▶ **Work request**: Each line from the start of the records through the line containing "## 1. Starting point" is to be transcribed exactly, and no other line is to be included.

▶ **Supplied information**:
◆ ◆ ◆ ◆ ◆ ◆ ◆
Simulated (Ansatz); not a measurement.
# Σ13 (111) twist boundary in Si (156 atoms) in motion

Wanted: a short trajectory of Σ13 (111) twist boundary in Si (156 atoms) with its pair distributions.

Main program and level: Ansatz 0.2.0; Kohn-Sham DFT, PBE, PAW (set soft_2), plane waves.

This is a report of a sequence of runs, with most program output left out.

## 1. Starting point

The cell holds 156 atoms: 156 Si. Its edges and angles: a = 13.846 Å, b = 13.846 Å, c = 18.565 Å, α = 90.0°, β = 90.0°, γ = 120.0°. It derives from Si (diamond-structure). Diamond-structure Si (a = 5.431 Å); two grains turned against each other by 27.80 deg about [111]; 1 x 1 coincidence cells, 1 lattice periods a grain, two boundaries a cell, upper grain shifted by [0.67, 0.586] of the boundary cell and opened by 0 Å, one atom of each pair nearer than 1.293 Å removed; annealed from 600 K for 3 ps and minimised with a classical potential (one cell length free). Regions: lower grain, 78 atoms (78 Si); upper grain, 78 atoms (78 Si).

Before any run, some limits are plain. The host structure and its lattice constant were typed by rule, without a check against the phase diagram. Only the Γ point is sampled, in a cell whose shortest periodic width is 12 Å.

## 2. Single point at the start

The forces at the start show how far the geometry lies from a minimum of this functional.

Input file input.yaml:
◆ ◆ ◆ ◆ ◆ ◆ ◆

▶ **Response box**:
Simulated (Ansatz); not a measurement.
# Σ13 (111) twist boundary in Si (156 atoms) in motion

Wanted: a short trajectory of Σ13 (111) twist boundary in Si (156 atoms) with its pair distributions.

Main program and level: Ansatz 0.2.0; Kohn-Sham DFT, PBE, PAW (set soft_2), plane waves.

This is a report of a sequence of runs, with most program output left out.

## 1. Starting point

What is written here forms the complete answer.